▼

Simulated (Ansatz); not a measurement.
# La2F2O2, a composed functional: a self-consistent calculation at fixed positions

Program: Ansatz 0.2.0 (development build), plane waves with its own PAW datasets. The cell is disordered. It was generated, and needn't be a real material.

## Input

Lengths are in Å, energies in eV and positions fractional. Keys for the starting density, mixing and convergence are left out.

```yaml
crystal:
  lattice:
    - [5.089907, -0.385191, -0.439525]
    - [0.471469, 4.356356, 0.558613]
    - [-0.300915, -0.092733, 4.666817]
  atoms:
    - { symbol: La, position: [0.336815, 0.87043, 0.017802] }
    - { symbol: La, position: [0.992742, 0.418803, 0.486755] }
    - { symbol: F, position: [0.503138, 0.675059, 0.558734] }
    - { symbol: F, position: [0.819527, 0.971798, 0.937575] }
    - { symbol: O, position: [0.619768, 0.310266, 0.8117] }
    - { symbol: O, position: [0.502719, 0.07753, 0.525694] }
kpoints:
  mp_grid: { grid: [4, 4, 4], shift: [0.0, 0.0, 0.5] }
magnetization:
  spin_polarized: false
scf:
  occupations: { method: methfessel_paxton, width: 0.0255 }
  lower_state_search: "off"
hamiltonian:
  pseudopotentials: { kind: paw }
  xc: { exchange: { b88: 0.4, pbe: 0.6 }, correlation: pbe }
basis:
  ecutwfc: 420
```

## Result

▲

Your job is to write out the data exactly as it stands.

Simulated (Ansatz); not a measurement.
# La2F2O2, a composed functional: a self-consistent calculation at fixed positions

Program: Ansatz 0.2.0 (development build), plane waves with its own PAW datasets. The cell is disordered. It was generated, and needn't be a real material.

## Input

Lengths are in Å, energies in eV and positions fractional. Keys for the starting density, mixing and convergence are left out.

```yaml
crystal:
  lattice:
    - [5.089907, -0.385191, -0.439525]
    - [0.471469, 4.356356, 0.558613]
    - [-0.300915, -0.092733, 4.666817]
  atoms:
    - { symbol: La, position: [0.336815, 0.87043, 0.017802] }
    - { symbol: La, position: [0.992742, 0.418803, 0.486755] }
    - { symbol: F, position: [0.503138, 0.675059, 0.558734] }
    - { symbol: F, position: [0.819527, 0.971798, 0.937575] }
    - { symbol: O, position: [0.619768, 0.310266, 0.8117] }
    - { symbol: O, position: [0.502719, 0.07753, 0.525694] }
kpoints:
  mp_grid: { grid: [4, 4, 4], shift: [0.0, 0.0, 0.5] }
magnetization:
  spin_polarized: false
scf:
  occupations: { method: methfessel_paxton, width: 0.0255 }
  lower_state_search: "off"
hamiltonian:
  pseudopotentials: { kind: paw }
  xc: { exchange: { b88: 0.4, pbe: 0.6 }, correlation: pbe }
basis:
  ecutwfc: 420
```

## Result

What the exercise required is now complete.